▶ _Activity_
Please retype the records below exactly, from the first line down to and including the line with "(charge +2): single-point calculation".

= = = = = = =

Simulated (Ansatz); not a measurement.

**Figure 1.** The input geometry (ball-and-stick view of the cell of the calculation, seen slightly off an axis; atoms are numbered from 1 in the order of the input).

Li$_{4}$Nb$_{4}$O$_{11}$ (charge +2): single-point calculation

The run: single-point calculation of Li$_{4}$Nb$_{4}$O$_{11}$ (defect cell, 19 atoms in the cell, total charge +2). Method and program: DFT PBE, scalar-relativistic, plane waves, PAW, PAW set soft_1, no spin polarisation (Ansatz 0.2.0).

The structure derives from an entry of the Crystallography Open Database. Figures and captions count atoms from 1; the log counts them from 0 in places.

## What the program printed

= = = = = = =

▶ _Answer space_
Simulated (Ansatz); not a measurement.

**Figure 1.** The input geometry (ball-and-stick view of the cell of the calculation, seen slightly off an axis; atoms are numbered from 1 in the order of the input).

Li$_{4}$Nb$_{4}$O$_{11}$ (charge +2): single-point calculation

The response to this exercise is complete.